## ENTRIES SHOWN
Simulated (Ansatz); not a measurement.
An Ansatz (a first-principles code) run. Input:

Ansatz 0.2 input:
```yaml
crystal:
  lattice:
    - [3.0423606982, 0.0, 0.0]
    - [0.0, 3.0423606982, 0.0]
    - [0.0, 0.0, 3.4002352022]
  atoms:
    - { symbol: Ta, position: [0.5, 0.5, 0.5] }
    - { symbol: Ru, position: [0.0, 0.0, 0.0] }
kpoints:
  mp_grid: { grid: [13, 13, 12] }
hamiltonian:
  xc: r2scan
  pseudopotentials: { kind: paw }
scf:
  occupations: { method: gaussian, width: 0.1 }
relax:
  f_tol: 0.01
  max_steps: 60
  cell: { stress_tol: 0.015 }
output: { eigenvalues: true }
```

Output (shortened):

## TASK ITEM
The whole listing above needs to be written out again exactly.

## REPLY
Simulated (Ansatz); not a measurement.
An Ansatz (a first-principles code) run. Input:

Ansatz 0.2 input:
```yaml
crystal:
  lattice:
    - [3.0423606982, 0.0, 0.0]
    - [0.0, 3.0423606982, 0.0]
    - [0.0, 0.0, 3.4002352022]
  atoms:
    - { symbol: Ta, position: [0.5, 0.5, 0.5] }
    - { symbol: Ru, position: [0.0, 0.0, 0.0] }
kpoints:
  mp_grid: { grid: [13, 13, 12] }
hamiltonian:
  xc: r2scan
  pseudopotentials: { kind: paw }
scf:
  occupations: { method: gaussian, width: 0.1 }
relax:
  f_tol: 0.01
  max_steps: 60
  cell: { stress_tol: 0.015 }
output: { eigenvalues: true }
```

Output (shortened):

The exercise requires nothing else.